An exact copy of every record is the expected answer.

-----

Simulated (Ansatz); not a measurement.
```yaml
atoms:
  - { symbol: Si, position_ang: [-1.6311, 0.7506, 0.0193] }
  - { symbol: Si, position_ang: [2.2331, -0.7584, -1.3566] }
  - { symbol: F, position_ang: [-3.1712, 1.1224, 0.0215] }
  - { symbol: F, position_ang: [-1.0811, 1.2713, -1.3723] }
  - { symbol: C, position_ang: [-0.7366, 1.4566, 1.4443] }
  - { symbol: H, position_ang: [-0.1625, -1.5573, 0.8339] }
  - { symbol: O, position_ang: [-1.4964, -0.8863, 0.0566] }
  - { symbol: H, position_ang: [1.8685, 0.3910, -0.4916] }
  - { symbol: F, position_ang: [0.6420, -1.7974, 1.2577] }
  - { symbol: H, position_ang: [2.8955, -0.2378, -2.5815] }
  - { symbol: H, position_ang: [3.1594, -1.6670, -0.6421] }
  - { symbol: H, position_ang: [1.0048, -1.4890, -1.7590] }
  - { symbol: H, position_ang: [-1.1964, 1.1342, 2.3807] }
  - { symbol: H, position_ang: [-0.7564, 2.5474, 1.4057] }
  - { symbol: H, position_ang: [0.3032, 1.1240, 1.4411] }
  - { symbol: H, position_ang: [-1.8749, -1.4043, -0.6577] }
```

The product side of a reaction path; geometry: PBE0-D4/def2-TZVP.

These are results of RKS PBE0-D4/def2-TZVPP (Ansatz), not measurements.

-----

§ Answer area:
Simulated (Ansatz); not a measurement.
```yaml
atoms:
  - { symbol: Si, position_ang: [-1.6311, 0.7506, 0.0193] }
  - { symbol: Si, position_ang: [2.2331, -0.7584, -1.3566] }
  - { symbol: F, position_ang: [-3.1712, 1.1224, 0.0215] }
  - { symbol: F, position_ang: [-1.0811, 1.2713, -1.3723] }
  - { symbol: C, position_ang: [-0.7366, 1.4566, 1.4443] }
  - { symbol: H, position_ang: [-0.1625, -1.5573, 0.8339] }
  - { symbol: O, position_ang: [-1.4964, -0.8863, 0.0566] }
  - { symbol: H, position_ang: [1.8685, 0.3910, -0.4916] }
  - { symbol: F, position_ang: [0.6420, -1.7974, 1.2577] }
  - { symbol: H, position_ang: [2.8955, -0.2378, -2.5815] }
  - { symbol: H, position_ang: [3.1594, -1.6670, -0.6421] }
  - { symbol: H, position_ang: [1.0048, -1.4890, -1.7590] }
  - { symbol: H, position_ang: [-1.1964, 1.1342, 2.3807] }
  - { symbol: H, position_ang: [-0.7564, 2.5474, 1.4057] }
  - { symbol: H, position_ang: [0.3032, 1.1240, 1.4411] }
  - { symbol: H, position_ang: [-1.8749, -1.4043, -0.6577] }
```

The product side of a reaction path; geometry: PBE0-D4/def2-TZVP.

These are results of RKS PBE0-D4/def2-TZVPP (Ansatz), not measurements.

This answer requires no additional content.